▸ Requirement
Transcribe the records word for word, beginning with the first line and ending with the line that contains "Wall time 14"; include nothing else.

★ ★ ★

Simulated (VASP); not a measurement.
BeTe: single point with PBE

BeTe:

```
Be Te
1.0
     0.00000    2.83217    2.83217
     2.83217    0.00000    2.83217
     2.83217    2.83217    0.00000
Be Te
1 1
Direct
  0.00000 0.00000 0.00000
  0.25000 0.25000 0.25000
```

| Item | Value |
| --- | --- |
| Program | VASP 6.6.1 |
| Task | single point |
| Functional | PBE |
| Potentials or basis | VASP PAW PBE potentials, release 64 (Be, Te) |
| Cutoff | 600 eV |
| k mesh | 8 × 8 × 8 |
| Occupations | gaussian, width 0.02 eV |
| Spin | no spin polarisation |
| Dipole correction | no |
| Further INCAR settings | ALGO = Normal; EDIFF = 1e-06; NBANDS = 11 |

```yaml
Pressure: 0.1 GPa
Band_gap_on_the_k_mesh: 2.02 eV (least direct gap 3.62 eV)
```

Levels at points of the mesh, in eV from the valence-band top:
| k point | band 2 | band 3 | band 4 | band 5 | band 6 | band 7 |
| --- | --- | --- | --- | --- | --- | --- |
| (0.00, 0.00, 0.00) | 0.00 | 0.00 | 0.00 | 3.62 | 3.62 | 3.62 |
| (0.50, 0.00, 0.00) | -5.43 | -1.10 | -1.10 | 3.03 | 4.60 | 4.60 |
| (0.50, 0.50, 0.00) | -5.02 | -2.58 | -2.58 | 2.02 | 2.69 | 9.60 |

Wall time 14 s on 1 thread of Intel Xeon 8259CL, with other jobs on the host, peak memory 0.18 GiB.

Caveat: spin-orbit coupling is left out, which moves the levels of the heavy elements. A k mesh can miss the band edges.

★ ★ ★

▸ Exercise result
Simulated (VASP); not a measurement.
BeTe: single point with PBE

BeTe:

```
Be Te
1.0
     0.00000    2.83217    2.83217
     2.83217    0.00000    2.83217
     2.83217    2.83217    0.00000
Be Te
1 1
Direct
  0.00000 0.00000 0.00000
  0.25000 0.25000 0.25000
```

| Item | Value |
| --- | --- |
| Program | VASP 6.6.1 |
| Task | single point |
| Functional | PBE |
| Potentials or basis | VASP PAW PBE potentials, release 64 (Be, Te) |
| Cutoff | 600 eV |
| k mesh | 8 × 8 × 8 |
| Occupations | gaussian, width 0.02 eV |
| Spin | no spin polarisation |
| Dipole correction | no |
| Further INCAR settings | ALGO = Normal; EDIFF = 1e-06; NBANDS = 11 |

```yaml
Pressure: 0.1 GPa
Band_gap_on_the_k_mesh: 2.02 eV (least direct gap 3.62 eV)
```

Levels at points of the mesh, in eV from the valence-band top:
| k point | band 2 | band 3 | band 4 | band 5 | band 6 | band 7 |
| --- | --- | --- | --- | --- | --- | --- |
| (0.00, 0.00, 0.00) | 0.00 | 0.00 | 0.00 | 3.62 | 3.62 | 3.62 |
| (0.50, 0.00, 0.00) | -5.43 | -1.10 | -1.10 | 3.03 | 4.60 | 4.60 |
| (0.50, 0.50, 0.00) | -5.02 | -2.58 | -2.58 | 2.02 | 2.69 | 9.60 |

Wall time 14 s on 1 thread of Intel Xeon 8259CL, with other jobs on the host, peak memory 0.18 GiB.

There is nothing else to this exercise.